▶ _EXERCISE_
Everything from the first line of the entries below through the line holding "[Logs are printed" must be printed exactly as written.

▶ _SUPPLIED DATA_
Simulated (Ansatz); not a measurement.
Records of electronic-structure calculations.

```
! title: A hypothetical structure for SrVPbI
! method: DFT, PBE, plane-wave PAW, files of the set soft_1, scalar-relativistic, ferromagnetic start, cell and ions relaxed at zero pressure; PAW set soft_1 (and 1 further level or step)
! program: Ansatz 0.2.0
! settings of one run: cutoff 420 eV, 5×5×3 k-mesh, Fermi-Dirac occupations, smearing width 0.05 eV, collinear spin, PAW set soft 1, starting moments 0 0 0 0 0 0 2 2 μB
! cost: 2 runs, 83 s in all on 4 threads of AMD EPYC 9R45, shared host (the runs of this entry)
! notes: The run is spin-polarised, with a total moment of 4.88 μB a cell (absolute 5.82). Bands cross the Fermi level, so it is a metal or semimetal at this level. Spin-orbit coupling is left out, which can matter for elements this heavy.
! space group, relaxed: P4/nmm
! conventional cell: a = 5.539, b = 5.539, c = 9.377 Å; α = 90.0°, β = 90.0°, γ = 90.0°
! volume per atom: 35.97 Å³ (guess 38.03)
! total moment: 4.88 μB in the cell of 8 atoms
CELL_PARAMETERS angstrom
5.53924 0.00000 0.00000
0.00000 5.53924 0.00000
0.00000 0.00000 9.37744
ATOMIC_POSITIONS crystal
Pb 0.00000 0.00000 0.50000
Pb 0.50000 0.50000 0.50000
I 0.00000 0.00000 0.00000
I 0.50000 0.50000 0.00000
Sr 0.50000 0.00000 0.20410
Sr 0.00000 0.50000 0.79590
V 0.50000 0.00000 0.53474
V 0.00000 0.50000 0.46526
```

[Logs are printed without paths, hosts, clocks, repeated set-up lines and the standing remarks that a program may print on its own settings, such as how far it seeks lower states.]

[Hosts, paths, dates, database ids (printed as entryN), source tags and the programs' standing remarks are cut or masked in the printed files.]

▶ _SOLUTION_
Simulated (Ansatz); not a measurement.
Records of electronic-structure calculations.

```
! title: A hypothetical structure for SrVPbI
! method: DFT, PBE, plane-wave PAW, files of the set soft_1, scalar-relativistic, ferromagnetic start, cell and ions relaxed at zero pressure; PAW set soft_1 (and 1 further level or step)
! program: Ansatz 0.2.0
! settings of one run: cutoff 420 eV, 5×5×3 k-mesh, Fermi-Dirac occupations, smearing width 0.05 eV, collinear spin, PAW set soft 1, starting moments 0 0 0 0 0 0 2 2 μB
! cost: 2 runs, 83 s in all on 4 threads of AMD EPYC 9R45, shared host (the runs of this entry)
! notes: The run is spin-polarised, with a total moment of 4.88 μB a cell (absolute 5.82). Bands cross the Fermi level, so it is a metal or semimetal at this level. Spin-orbit coupling is left out, which can matter for elements this heavy.
! space group, relaxed: P4/nmm
! conventional cell: a = 5.539, b = 5.539, c = 9.377 Å; α = 90.0°, β = 90.0°, γ = 90.0°
! volume per atom: 35.97 Å³ (guess 38.03)
! total moment: 4.88 μB in the cell of 8 atoms
CELL_PARAMETERS angstrom
5.53924 0.00000 0.00000
0.00000 5.53924 0.00000
0.00000 0.00000 9.37744
ATOMIC_POSITIONS crystal
Pb 0.00000 0.00000 0.50000
Pb 0.50000 0.50000 0.50000
I 0.00000 0.00000 0.00000
I 0.50000 0.50000 0.00000
Sr 0.50000 0.00000 0.20410
Sr 0.00000 0.50000 0.79590
V 0.50000 0.00000 0.53474
V 0.00000 0.50000 0.46526
```

[Logs are printed without paths, hosts, clocks, repeated set-up lines and the standing remarks that a program may print on its own settings, such as how far it seeks lower states.]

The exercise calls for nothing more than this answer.